===== Provided material =====
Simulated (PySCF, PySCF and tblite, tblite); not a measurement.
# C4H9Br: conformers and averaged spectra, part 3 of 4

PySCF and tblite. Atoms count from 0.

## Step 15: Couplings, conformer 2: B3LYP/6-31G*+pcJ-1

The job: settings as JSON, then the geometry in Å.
=====

Requirement: What is needed here is an exact reproduction of all the entries.

Task result:
Simulated (PySCF, PySCF and tblite, tblite); not a measurement.
# C4H9Br: conformers and averaged spectra, part 3 of 4

PySCF and tblite. Atoms count from 0.

## Step 15: Couplings, conformer 2: B3LYP/6-31G*+pcJ-1

The job: settings as JSON, then the geometry in Å.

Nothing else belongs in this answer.